Recorded information
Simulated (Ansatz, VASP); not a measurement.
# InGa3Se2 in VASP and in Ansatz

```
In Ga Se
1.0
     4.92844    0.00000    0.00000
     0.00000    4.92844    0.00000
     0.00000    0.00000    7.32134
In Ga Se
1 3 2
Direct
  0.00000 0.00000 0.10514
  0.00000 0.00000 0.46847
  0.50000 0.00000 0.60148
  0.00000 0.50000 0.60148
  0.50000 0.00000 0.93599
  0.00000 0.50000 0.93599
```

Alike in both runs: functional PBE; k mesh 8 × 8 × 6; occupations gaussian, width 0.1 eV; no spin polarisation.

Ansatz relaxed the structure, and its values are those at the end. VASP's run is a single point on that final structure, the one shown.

Work request
Everything above, from first entry to last, must be reproduced exactly.

Answer area
Simulated (Ansatz, VASP); not a measurement.
# InGa3Se2 in VASP and in Ansatz

```
In Ga Se
1.0
     4.92844    0.00000    0.00000
     0.00000    4.92844    0.00000
     0.00000    0.00000    7.32134
In Ga Se
1 3 2
Direct
  0.00000 0.00000 0.10514
  0.00000 0.00000 0.46847
  0.50000 0.00000 0.60148
  0.00000 0.50000 0.60148
  0.50000 0.00000 0.93599
  0.00000 0.50000 0.93599
```

Alike in both runs: functional PBE; k mesh 8 × 8 × 6; occupations gaussian, width 0.1 eV; no spin polarisation.

Ansatz relaxed the structure, and its values are those at the end. VASP's run is a single point on that final structure, the one shown.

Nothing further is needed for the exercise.